--------

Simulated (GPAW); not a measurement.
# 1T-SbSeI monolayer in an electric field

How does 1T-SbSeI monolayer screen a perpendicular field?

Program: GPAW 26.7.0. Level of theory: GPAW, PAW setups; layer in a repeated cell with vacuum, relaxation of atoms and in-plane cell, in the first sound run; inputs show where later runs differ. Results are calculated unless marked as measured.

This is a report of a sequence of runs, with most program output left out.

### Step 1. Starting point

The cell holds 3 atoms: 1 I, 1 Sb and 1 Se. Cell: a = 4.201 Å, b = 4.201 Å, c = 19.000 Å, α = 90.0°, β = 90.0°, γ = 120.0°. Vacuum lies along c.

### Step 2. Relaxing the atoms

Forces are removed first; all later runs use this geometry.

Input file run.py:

--------

→ WORK ORDER: Look through the entries above and quote exactly the lines from the line with "# 1T-SbSeI monolayer in an electric field" to the line with "Forces are removed", counting both of those lines.

→ TASK ANSWER:
# 1T-SbSeI monolayer in an electric field

How does 1T-SbSeI monolayer screen a perpendicular field?

Program: GPAW 26.7.0. Level of theory: GPAW, PAW setups; layer in a repeated cell with vacuum, relaxation of atoms and in-plane cell, in the first sound run; inputs show where later runs differ. Results are calculated unless marked as measured.

This is a report of a sequence of runs, with most program output left out.

### Step 1. Starting point

The cell holds 3 atoms: 1 I, 1 Sb and 1 Se. Cell: a = 4.201 Å, b = 4.201 Å, c = 19.000 Å, α = 90.0°, β = 90.0°, γ = 120.0°. Vacuum lies along c.

### Step 2. Relaxing the atoms

Forces are removed first; all later runs use this geometry.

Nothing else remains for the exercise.